::::::::
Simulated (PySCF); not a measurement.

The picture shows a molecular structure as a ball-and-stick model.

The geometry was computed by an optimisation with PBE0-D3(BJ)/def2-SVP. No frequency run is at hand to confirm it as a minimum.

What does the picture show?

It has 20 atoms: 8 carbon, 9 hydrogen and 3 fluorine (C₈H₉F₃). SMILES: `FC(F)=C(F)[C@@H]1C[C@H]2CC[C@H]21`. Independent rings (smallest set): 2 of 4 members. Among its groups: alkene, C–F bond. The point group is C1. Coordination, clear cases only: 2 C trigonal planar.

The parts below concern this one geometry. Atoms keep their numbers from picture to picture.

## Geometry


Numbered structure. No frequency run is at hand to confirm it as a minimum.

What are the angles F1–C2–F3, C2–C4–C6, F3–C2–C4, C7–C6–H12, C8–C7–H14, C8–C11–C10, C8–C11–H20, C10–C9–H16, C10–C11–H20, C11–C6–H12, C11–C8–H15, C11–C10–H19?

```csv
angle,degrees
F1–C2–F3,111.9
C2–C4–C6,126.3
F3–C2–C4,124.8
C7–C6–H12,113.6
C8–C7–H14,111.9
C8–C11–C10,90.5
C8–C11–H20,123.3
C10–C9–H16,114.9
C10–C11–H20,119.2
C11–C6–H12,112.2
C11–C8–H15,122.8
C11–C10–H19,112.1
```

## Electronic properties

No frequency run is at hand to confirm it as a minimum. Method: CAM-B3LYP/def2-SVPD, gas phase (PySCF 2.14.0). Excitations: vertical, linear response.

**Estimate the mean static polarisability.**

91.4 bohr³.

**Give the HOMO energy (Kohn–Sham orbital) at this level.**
::::::::

Requirement >> Print out the whole of the material above exactly.

Response >>
Simulated (PySCF); not a measurement.

The picture shows a molecular structure as a ball-and-stick model.

The geometry was computed by an optimisation with PBE0-D3(BJ)/def2-SVP. No frequency run is at hand to confirm it as a minimum.

What does the picture show?

It has 20 atoms: 8 carbon, 9 hydrogen and 3 fluorine (C₈H₉F₃). SMILES: `FC(F)=C(F)[C@@H]1C[C@H]2CC[C@H]21`. Independent rings (smallest set): 2 of 4 members. Among its groups: alkene, C–F bond. The point group is C1. Coordination, clear cases only: 2 C trigonal planar.

The parts below concern this one geometry. Atoms keep their numbers from picture to picture.

## Geometry


Numbered structure. No frequency run is at hand to confirm it as a minimum.

What are the angles F1–C2–F3, C2–C4–C6, F3–C2–C4, C7–C6–H12, C8–C7–H14, C8–C11–C10, C8–C11–H20, C10–C9–H16, C10–C11–H20, C11–C6–H12, C11–C8–H15, C11–C10–H19?

```csv
angle,degrees
F1–C2–F3,111.9
C2–C4–C6,126.3
F3–C2–C4,124.8
C7–C6–H12,113.6
C8–C7–H14,111.9
C8–C11–C10,90.5
C8–C11–H20,123.3
C10–C9–H16,114.9
C10–C11–H20,119.2
C11–C6–H12,112.2
C11–C8–H15,122.8
C11–C10–H19,112.1
```

## Electronic properties

No frequency run is at hand to confirm it as a minimum. Method: CAM-B3LYP/def2-SVPD, gas phase (PySCF 2.14.0). Excitations: vertical, linear response.

**Estimate the mean static polarisability.**

91.4 bohr³.

**Give the HOMO energy (Kohn–Sham orbital) at this level.**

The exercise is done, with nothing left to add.